DATA RECORDS -
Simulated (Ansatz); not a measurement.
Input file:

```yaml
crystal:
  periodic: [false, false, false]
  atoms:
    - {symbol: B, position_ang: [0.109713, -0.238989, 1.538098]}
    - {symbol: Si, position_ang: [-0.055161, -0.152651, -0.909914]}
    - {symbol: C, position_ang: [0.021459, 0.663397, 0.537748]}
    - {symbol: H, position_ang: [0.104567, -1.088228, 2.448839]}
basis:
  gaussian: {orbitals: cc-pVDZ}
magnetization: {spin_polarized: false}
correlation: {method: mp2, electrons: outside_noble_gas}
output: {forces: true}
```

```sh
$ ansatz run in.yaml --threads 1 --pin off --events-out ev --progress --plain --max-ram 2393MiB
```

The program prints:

TASK ITEM - Give back each entry exactly as it was written.

TASK SOLUTION -
Simulated (Ansatz); not a measurement.
Input file:

```yaml
crystal:
  periodic: [false, false, false]
  atoms:
    - {symbol: B, position_ang: [0.109713, -0.238989, 1.538098]}
    - {symbol: Si, position_ang: [-0.055161, -0.152651, -0.909914]}
    - {symbol: C, position_ang: [0.021459, 0.663397, 0.537748]}
    - {symbol: H, position_ang: [0.104567, -1.088228, 2.448839]}
basis:
  gaussian: {orbitals: cc-pVDZ}
magnetization: {spin_polarized: false}
correlation: {method: mp2, electrons: outside_noble_gas}
output: {forces: true}
```

```sh
$ ansatz run in.yaml --threads 1 --pin off --events-out ev --progress --plain --max-ram 2393MiB
```

The program prints:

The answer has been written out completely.